● **REQUIRED ACTION**:
Transcribe the following entries word for word. End with the line where "The structure is" appears.

-- DATA EXCERPTS follows --

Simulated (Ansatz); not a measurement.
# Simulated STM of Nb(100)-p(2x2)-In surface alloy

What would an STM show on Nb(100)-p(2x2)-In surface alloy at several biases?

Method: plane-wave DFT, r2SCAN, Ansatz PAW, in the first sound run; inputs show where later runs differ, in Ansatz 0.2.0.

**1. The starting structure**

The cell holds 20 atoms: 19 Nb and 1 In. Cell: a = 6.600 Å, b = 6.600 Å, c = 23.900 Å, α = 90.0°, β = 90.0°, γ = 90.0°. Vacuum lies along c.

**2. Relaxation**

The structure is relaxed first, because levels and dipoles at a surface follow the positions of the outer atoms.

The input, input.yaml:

-- DATA EXCERPTS concluded --

● **WRITTEN ANSWER**:
Simulated (Ansatz); not a measurement.
# Simulated STM of Nb(100)-p(2x2)-In surface alloy

What would an STM show on Nb(100)-p(2x2)-In surface alloy at several biases?

Method: plane-wave DFT, r2SCAN, Ansatz PAW, in the first sound run; inputs show where later runs differ, in Ansatz 0.2.0.

**1. The starting structure**

The cell holds 20 atoms: 19 Nb and 1 In. Cell: a = 6.600 Å, b = 6.600 Å, c = 23.900 Å, α = 90.0°, β = 90.0°, γ = 90.0°. Vacuum lies along c.

**2. Relaxation**

The structure is relaxed first, because levels and dipoles at a surface follow the positions of the outer atoms.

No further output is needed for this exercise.